AVAILABLE DATA:
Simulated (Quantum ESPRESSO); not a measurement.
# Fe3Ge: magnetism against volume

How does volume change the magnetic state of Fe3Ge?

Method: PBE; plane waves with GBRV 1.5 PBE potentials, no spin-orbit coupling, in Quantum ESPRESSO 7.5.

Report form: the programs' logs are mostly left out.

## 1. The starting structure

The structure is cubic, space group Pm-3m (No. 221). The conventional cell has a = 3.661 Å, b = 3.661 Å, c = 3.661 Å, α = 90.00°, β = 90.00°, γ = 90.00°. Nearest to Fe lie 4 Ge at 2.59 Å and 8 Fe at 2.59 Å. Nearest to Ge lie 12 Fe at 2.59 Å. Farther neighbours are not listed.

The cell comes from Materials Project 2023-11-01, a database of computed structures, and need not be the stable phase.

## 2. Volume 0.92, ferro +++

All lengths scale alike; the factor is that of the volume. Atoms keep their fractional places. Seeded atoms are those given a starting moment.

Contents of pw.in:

BRIEF: Print exactly the lines above, between the one holding "How does volume" and the one holding "## 1. The starting structure", inclusive, and nothing besides.

YOUR RESPONSE:
How does volume change the magnetic state of Fe3Ge?

Method: PBE; plane waves with GBRV 1.5 PBE potentials, no spin-orbit coupling, in Quantum ESPRESSO 7.5.

Report form: the programs' logs are mostly left out.

## 1. The starting structure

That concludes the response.